* * * * * * *

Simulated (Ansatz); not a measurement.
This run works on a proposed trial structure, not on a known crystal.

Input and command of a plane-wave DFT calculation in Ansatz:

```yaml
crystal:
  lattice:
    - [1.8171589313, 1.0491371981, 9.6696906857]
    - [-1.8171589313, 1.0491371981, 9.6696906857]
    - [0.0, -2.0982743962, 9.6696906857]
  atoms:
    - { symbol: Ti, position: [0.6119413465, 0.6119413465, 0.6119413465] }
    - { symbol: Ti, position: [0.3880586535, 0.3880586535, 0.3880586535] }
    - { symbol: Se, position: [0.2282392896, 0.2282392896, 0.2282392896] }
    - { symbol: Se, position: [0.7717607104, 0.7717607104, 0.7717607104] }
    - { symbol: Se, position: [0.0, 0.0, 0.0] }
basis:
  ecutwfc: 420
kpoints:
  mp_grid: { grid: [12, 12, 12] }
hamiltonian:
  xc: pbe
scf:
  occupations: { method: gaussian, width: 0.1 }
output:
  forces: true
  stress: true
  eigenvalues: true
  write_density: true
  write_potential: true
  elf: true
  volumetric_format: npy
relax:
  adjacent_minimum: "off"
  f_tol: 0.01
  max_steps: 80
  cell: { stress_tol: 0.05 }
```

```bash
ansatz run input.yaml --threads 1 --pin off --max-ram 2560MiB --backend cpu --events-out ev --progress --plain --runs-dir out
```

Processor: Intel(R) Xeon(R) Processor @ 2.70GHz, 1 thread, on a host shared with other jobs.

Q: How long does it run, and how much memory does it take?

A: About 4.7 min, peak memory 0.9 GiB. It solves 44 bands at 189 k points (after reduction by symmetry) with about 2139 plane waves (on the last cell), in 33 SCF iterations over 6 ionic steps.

* * * * * * *

** Brief **
Verbatim output is expected for the lines from the start of the data to the line in which "Q: How long" appears, both included.

** Written reply **
Simulated (Ansatz); not a measurement.
This run works on a proposed trial structure, not on a known crystal.

Input and command of a plane-wave DFT calculation in Ansatz:

```yaml
crystal:
  lattice:
    - [1.8171589313, 1.0491371981, 9.6696906857]
    - [-1.8171589313, 1.0491371981, 9.6696906857]
    - [0.0, -2.0982743962, 9.6696906857]
  atoms:
    - { symbol: Ti, position: [0.6119413465, 0.6119413465, 0.6119413465] }
    - { symbol: Ti, position: [0.3880586535, 0.3880586535, 0.3880586535] }
    - { symbol: Se, position: [0.2282392896, 0.2282392896, 0.2282392896] }
    - { symbol: Se, position: [0.7717607104, 0.7717607104, 0.7717607104] }
    - { symbol: Se, position: [0.0, 0.0, 0.0] }
basis:
  ecutwfc: 420
kpoints:
  mp_grid: { grid: [12, 12, 12] }
hamiltonian:
  xc: pbe
scf:
  occupations: { method: gaussian, width: 0.1 }
output:
  forces: true
  stress: true
  eigenvalues: true
  write_density: true
  write_potential: true
  elf: true
  volumetric_format: npy
relax:
  adjacent_minimum: "off"
  f_tol: 0.01
  max_steps: 80
  cell: { stress_tol: 0.05 }
```

```bash
ansatz run input.yaml --threads 1 --pin off --max-ram 2560MiB --backend cpu --events-out ev --progress --plain --runs-dir out
```

Processor: Intel(R) Xeon(R) Processor @ 2.70GHz, 1 thread, on a host shared with other jobs.

Q: How long does it run, and how much memory does it take?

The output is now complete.